Data:
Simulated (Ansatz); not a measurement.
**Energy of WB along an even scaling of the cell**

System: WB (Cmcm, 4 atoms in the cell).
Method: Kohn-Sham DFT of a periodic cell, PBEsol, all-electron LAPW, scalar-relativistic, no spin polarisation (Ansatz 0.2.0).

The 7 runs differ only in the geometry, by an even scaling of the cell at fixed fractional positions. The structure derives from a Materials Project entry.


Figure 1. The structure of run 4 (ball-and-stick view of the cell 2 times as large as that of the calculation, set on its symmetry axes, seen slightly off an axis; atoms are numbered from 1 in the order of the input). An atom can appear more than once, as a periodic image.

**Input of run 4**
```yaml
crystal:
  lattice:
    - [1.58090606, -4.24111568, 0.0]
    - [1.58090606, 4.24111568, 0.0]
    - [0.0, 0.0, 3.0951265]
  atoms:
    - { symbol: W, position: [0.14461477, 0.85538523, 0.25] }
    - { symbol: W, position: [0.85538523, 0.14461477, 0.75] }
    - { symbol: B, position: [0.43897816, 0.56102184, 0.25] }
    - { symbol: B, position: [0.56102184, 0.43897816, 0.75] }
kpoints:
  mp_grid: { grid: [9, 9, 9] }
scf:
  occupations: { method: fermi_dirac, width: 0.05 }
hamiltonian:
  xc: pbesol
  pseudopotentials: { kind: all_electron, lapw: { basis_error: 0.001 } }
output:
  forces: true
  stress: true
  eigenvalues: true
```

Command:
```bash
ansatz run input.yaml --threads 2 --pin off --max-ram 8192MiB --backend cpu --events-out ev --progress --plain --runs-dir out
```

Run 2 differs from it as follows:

Required action: Once more, give all the records exactly as they were written.

Written solution:
Simulated (Ansatz); not a measurement.
**Energy of WB along an even scaling of the cell**

System: WB (Cmcm, 4 atoms in the cell).
Method: Kohn-Sham DFT of a periodic cell, PBEsol, all-electron LAPW, scalar-relativistic, no spin polarisation (Ansatz 0.2.0).

The 7 runs differ only in the geometry, by an even scaling of the cell at fixed fractional positions. The structure derives from a Materials Project entry.


Figure 1. The structure of run 4 (ball-and-stick view of the cell 2 times as large as that of the calculation, set on its symmetry axes, seen slightly off an axis; atoms are numbered from 1 in the order of the input). An atom can appear more than once, as a periodic image.

**Input of run 4**
```yaml
crystal:
  lattice:
    - [1.58090606, -4.24111568, 0.0]
    - [1.58090606, 4.24111568, 0.0]
    - [0.0, 0.0, 3.0951265]
  atoms:
    - { symbol: W, position: [0.14461477, 0.85538523, 0.25] }
    - { symbol: W, position: [0.85538523, 0.14461477, 0.75] }
    - { symbol: B, position: [0.43897816, 0.56102184, 0.25] }
    - { symbol: B, position: [0.56102184, 0.43897816, 0.75] }
kpoints:
  mp_grid: { grid: [9, 9, 9] }
scf:
  occupations: { method: fermi_dirac, width: 0.05 }
hamiltonian:
  xc: pbesol
  pseudopotentials: { kind: all_electron, lapw: { basis_error: 0.001 } }
output:
  forces: true
  stress: true
  eigenvalues: true
```

Command:
```bash
ansatz run input.yaml --threads 2 --pin off --max-ram 8192MiB --backend cpu --events-out ev --progress --plain --runs-dir out
```

Run 2 differs from it as follows:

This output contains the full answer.